::: GIVEN ENTRIES
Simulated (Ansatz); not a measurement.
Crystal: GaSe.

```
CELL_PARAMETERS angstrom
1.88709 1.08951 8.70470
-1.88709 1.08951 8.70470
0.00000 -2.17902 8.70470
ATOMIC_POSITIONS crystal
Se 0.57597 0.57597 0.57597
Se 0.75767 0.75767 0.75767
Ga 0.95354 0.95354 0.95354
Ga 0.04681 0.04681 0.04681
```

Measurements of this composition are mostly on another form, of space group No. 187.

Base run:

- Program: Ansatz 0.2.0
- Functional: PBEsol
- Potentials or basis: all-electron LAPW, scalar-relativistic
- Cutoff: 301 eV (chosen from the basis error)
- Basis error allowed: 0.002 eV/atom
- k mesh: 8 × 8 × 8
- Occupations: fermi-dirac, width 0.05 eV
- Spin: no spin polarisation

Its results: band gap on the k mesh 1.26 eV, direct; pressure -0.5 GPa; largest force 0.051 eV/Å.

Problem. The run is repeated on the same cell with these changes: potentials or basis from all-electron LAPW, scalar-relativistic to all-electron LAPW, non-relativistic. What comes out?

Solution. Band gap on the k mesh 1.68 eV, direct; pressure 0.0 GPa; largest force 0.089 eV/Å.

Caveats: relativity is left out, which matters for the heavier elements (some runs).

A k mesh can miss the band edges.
::::::

• REQUIRED ACTION: Output must consist only of the listing's lines from the first through the line with "- Spin: no spin polarisation", reproduced word for word.

• RESPONSE AREA:
Simulated (Ansatz); not a measurement.
Crystal: GaSe.

```
CELL_PARAMETERS angstrom
1.88709 1.08951 8.70470
-1.88709 1.08951 8.70470
0.00000 -2.17902 8.70470
ATOMIC_POSITIONS crystal
Se 0.57597 0.57597 0.57597
Se 0.75767 0.75767 0.75767
Ga 0.95354 0.95354 0.95354
Ga 0.04681 0.04681 0.04681
```

Measurements of this composition are mostly on another form, of space group No. 187.

Base run:

- Program: Ansatz 0.2.0
- Functional: PBEsol
- Potentials or basis: all-electron LAPW, scalar-relativistic
- Cutoff: 301 eV (chosen from the basis error)
- Basis error allowed: 0.002 eV/atom
- k mesh: 8 × 8 × 8
- Occupations: fermi-dirac, width 0.05 eV
- Spin: no spin polarisation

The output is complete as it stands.